★ ★ ★ ★

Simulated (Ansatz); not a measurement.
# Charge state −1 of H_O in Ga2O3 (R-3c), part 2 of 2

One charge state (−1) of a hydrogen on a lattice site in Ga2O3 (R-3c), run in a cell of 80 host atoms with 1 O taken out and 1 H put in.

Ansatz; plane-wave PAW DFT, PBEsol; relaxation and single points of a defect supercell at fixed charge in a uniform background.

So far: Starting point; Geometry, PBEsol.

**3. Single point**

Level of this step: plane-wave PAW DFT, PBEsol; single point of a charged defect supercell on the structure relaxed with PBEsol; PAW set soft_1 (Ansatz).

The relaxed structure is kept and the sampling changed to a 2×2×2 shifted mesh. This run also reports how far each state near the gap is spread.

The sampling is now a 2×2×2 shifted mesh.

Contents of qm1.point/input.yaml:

★ ★ ★ ★

### Exercise
All records shown above are to be given again verbatim.

### Problem solution
Simulated (Ansatz); not a measurement.
# Charge state −1 of H_O in Ga2O3 (R-3c), part 2 of 2

One charge state (−1) of a hydrogen on a lattice site in Ga2O3 (R-3c), run in a cell of 80 host atoms with 1 O taken out and 1 H put in.

Ansatz; plane-wave PAW DFT, PBEsol; relaxation and single points of a defect supercell at fixed charge in a uniform background.

So far: Starting point; Geometry, PBEsol.

**3. Single point**

Level of this step: plane-wave PAW DFT, PBEsol; single point of a charged defect supercell on the structure relaxed with PBEsol; PAW set soft_1 (Ansatz).

The relaxed structure is kept and the sampling changed to a 2×2×2 shifted mesh. This run also reports how far each state near the gap is spread.

The sampling is now a 2×2×2 shifted mesh.

Contents of qm1.point/input.yaml:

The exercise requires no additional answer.